--- START ---

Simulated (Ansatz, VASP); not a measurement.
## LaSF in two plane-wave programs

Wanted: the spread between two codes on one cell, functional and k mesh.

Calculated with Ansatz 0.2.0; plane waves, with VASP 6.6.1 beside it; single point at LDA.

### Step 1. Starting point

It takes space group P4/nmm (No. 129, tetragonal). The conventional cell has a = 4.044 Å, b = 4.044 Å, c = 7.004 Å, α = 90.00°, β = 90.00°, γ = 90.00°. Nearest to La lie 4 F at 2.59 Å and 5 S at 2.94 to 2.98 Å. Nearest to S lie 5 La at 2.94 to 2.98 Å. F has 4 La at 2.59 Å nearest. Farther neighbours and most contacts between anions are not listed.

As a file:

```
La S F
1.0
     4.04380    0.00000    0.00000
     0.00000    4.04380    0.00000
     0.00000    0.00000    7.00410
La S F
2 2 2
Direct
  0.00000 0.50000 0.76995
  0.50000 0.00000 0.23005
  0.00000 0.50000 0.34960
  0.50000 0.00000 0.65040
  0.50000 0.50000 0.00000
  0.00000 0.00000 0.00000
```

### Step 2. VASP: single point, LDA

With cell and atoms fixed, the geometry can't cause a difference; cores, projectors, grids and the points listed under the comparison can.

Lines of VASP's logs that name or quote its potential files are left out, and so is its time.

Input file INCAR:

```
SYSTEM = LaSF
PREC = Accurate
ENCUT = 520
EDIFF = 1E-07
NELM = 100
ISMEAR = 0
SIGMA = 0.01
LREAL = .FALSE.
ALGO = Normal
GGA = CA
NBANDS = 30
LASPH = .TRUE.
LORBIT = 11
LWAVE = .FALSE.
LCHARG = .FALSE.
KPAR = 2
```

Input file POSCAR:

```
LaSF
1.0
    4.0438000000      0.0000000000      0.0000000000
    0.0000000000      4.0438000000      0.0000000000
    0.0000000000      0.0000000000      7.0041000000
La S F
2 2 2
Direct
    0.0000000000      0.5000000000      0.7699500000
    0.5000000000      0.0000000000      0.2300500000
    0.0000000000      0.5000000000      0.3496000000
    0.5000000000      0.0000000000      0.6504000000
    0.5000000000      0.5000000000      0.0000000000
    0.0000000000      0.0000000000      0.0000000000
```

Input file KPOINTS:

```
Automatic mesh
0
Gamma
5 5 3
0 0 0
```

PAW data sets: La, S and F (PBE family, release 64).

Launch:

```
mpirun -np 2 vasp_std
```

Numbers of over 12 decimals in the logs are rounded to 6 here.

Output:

--- END ---

Given the data above, transcribe exactly the lines from the one containing "PAW data sets: La, S" down to the one containing "Numbers of over", and no others.

PAW data sets: La, S and F (PBE family, release 64).

Launch:

```
mpirun -np 2 vasp_std
```

Numbers of over 12 decimals in the logs are rounded to 6 here.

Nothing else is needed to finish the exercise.